Extract, without alteration, each line from the start of the listing to the line bearing "The run converged.".

===

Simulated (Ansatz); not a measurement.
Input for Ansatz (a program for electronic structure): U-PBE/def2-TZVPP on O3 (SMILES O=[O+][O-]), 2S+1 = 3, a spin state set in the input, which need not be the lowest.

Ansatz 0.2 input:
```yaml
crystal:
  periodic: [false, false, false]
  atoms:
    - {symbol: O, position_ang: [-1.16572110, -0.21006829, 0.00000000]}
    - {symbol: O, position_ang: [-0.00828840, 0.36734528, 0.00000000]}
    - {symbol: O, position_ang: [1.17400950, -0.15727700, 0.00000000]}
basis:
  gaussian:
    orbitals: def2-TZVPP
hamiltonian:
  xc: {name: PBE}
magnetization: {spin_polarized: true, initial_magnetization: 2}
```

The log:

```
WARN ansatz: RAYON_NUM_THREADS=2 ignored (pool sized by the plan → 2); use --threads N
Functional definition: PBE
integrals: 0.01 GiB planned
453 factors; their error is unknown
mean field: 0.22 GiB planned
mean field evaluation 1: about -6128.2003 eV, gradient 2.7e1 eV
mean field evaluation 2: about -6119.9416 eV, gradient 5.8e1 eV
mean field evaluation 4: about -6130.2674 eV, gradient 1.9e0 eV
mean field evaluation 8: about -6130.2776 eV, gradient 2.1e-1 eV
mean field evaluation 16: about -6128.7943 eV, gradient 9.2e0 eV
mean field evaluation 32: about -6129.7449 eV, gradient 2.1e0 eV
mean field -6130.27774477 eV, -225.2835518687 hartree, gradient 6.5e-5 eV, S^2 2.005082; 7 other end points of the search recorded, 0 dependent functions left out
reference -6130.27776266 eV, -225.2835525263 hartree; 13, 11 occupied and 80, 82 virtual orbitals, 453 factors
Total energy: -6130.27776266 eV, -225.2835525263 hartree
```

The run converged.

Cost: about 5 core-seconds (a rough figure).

===

Task solution:
Simulated (Ansatz); not a measurement.
Input for Ansatz (a program for electronic structure): U-PBE/def2-TZVPP on O3 (SMILES O=[O+][O-]), 2S+1 = 3, a spin state set in the input, which need not be the lowest.

Ansatz 0.2 input:
```yaml
crystal:
  periodic: [false, false, false]
  atoms:
    - {symbol: O, position_ang: [-1.16572110, -0.21006829, 0.00000000]}
    - {symbol: O, position_ang: [-0.00828840, 0.36734528, 0.00000000]}
    - {symbol: O, position_ang: [1.17400950, -0.15727700, 0.00000000]}
basis:
  gaussian:
    orbitals: def2-TZVPP
hamiltonian:
  xc: {name: PBE}
magnetization: {spin_polarized: true, initial_magnetization: 2}
```

The log:

```
WARN ansatz: RAYON_NUM_THREADS=2 ignored (pool sized by the plan → 2); use --threads N
Functional definition: PBE
integrals: 0.01 GiB planned
453 factors; their error is unknown
mean field: 0.22 GiB planned
mean field evaluation 1: about -6128.2003 eV, gradient 2.7e1 eV
mean field evaluation 2: about -6119.9416 eV, gradient 5.8e1 eV
mean field evaluation 4: about -6130.2674 eV, gradient 1.9e0 eV
mean field evaluation 8: about -6130.2776 eV, gradient 2.1e-1 eV
mean field evaluation 16: about -6128.7943 eV, gradient 9.2e0 eV
mean field evaluation 32: about -6129.7449 eV, gradient 2.1e0 eV
mean field -6130.27774477 eV, -225.2835518687 hartree, gradient 6.5e-5 eV, S^2 2.005082; 7 other end points of the search recorded, 0 dependent functions left out
reference -6130.27776266 eV, -225.2835525263 hartree; 13, 11 occupied and 80, 82 virtual orbitals, 453 factors
Total energy: -6130.27776266 eV, -225.2835525263 hartree
```

The run converged.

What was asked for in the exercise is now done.